***** Raw data
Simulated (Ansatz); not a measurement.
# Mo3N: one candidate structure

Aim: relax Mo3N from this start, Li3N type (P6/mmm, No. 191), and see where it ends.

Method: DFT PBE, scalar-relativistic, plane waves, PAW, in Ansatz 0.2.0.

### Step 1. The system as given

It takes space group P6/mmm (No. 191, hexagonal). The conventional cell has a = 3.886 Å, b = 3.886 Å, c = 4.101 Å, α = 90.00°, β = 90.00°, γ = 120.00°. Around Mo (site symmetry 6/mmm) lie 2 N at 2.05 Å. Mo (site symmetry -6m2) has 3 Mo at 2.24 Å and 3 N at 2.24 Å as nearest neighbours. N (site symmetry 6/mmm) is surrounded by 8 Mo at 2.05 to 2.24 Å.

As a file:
**********

[Assignment]
Print the first line of the records above and each line after it, exactly, through the line with "It takes space".

[Exercise answer]
Simulated (Ansatz); not a measurement.
# Mo3N: one candidate structure

Aim: relax Mo3N from this start, Li3N type (P6/mmm, No. 191), and see where it ends.

Method: DFT PBE, scalar-relativistic, plane waves, PAW, in Ansatz 0.2.0.

### Step 1. The system as given

It takes space group P6/mmm (No. 191, hexagonal). The conventional cell has a = 3.886 Å, b = 3.886 Å, c = 4.101 Å, α = 90.00°, β = 90.00°, γ = 120.00°. Around Mo (site symmetry 6/mmm) lie 2 N at 2.05 Å. Mo (site symmetry -6m2) has 3 Mo at 2.24 Å and 3 N at 2.24 Å as nearest neighbours. N (site symmetry 6/mmm) is surrounded by 8 Mo at 2.05 to 2.24 Å.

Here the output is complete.